**BRIEF**.
The lines from the start of the records through the one containing "- 89.60, GFN1-xTB: 4.4" are to be transcribed exactly, and nothing else.

━━━ SUPPLIED INFORMATION ━━━

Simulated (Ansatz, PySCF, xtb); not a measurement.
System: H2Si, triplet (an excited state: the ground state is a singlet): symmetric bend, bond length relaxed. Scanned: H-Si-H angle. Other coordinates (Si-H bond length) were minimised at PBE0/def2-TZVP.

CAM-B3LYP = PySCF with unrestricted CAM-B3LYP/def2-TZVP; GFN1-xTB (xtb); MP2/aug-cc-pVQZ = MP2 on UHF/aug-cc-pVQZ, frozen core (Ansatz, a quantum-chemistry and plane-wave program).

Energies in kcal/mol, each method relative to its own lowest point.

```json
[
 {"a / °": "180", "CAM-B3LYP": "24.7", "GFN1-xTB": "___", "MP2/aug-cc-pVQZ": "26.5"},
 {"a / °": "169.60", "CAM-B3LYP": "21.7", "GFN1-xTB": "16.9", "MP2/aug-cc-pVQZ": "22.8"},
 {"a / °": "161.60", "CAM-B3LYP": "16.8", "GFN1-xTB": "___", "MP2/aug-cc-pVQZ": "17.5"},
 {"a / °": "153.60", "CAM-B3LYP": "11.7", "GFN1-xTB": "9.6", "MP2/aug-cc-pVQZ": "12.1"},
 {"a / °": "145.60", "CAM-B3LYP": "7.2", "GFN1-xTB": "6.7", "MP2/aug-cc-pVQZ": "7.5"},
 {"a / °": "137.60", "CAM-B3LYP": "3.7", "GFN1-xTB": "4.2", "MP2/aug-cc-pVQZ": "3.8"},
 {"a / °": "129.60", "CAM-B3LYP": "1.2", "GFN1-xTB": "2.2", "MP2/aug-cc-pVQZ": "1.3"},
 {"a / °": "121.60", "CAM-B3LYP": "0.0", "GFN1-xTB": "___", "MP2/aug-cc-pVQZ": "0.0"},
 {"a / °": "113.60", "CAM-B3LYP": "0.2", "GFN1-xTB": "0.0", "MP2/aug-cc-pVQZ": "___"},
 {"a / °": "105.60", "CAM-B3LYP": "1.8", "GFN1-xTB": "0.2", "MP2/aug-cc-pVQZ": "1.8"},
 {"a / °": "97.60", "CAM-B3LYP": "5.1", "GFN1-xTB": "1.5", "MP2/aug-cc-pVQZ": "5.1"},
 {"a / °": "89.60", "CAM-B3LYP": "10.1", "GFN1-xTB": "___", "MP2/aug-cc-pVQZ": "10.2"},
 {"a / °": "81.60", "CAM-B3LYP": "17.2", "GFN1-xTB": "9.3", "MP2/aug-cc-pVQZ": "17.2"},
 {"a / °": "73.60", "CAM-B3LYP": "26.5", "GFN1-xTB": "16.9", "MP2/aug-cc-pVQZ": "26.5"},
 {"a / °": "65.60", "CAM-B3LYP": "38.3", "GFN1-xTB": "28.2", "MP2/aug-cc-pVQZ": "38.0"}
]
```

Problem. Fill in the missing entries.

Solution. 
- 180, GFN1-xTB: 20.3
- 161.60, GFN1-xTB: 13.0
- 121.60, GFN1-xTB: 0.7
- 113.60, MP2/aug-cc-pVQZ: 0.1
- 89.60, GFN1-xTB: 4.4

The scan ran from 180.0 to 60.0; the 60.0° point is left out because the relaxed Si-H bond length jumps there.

━━━

**EXERCISE OUTPUT**.
Simulated (Ansatz, PySCF, xtb); not a measurement.
System: H2Si, triplet (an excited state: the ground state is a singlet): symmetric bend, bond length relaxed. Scanned: H-Si-H angle. Other coordinates (Si-H bond length) were minimised at PBE0/def2-TZVP.

CAM-B3LYP = PySCF with unrestricted CAM-B3LYP/def2-TZVP; GFN1-xTB (xtb); MP2/aug-cc-pVQZ = MP2 on UHF/aug-cc-pVQZ, frozen core (Ansatz, a quantum-chemistry and plane-wave program).

Energies in kcal/mol, each method relative to its own lowest point.

```json
[
 {"a / °": "180", "CAM-B3LYP": "24.7", "GFN1-xTB": "___", "MP2/aug-cc-pVQZ": "26.5"},
 {"a / °": "169.60", "CAM-B3LYP": "21.7", "GFN1-xTB": "16.9", "MP2/aug-cc-pVQZ": "22.8"},
 {"a / °": "161.60", "CAM-B3LYP": "16.8", "GFN1-xTB": "___", "MP2/aug-cc-pVQZ": "17.5"},
 {"a / °": "153.60", "CAM-B3LYP": "11.7", "GFN1-xTB": "9.6", "MP2/aug-cc-pVQZ": "12.1"},
 {"a / °": "145.60", "CAM-B3LYP": "7.2", "GFN1-xTB": "6.7", "MP2/aug-cc-pVQZ": "7.5"},
 {"a / °": "137.60", "CAM-B3LYP": "3.7", "GFN1-xTB": "4.2", "MP2/aug-cc-pVQZ": "3.8"},
 {"a / °": "129.60", "CAM-B3LYP": "1.2", "GFN1-xTB": "2.2", "MP2/aug-cc-pVQZ": "1.3"},
 {"a / °": "121.60", "CAM-B3LYP": "0.0", "GFN1-xTB": "___", "MP2/aug-cc-pVQZ": "0.0"},
 {"a / °": "113.60", "CAM-B3LYP": "0.2", "GFN1-xTB": "0.0", "MP2/aug-cc-pVQZ": "___"},
 {"a / °": "105.60", "CAM-B3LYP": "1.8", "GFN1-xTB": "0.2", "MP2/aug-cc-pVQZ": "1.8"},
 {"a / °": "97.60", "CAM-B3LYP": "5.1", "GFN1-xTB": "1.5", "MP2/aug-cc-pVQZ": "5.1"},
 {"a / °": "89.60", "CAM-B3LYP": "10.1", "GFN1-xTB": "___", "MP2/aug-cc-pVQZ": "10.2"},
 {"a / °": "81.60", "CAM-B3LYP": "17.2", "GFN1-xTB": "9.3", "MP2/aug-cc-pVQZ": "17.2"},
 {"a / °": "73.60", "CAM-B3LYP": "26.5", "GFN1-xTB": "16.9", "MP2/aug-cc-pVQZ": "26.5"},
 {"a / °": "65.60", "CAM-B3LYP": "38.3", "GFN1-xTB": "28.2", "MP2/aug-cc-pVQZ": "38.0"}
]
```

Problem. Fill in the missing entries.

Solution. 
- 180, GFN1-xTB: 20.3
- 161.60, GFN1-xTB: 13.0
- 121.60, GFN1-xTB: 0.7
- 113.60, MP2/aug-cc-pVQZ: 0.1
- 89.60, GFN1-xTB: 4.4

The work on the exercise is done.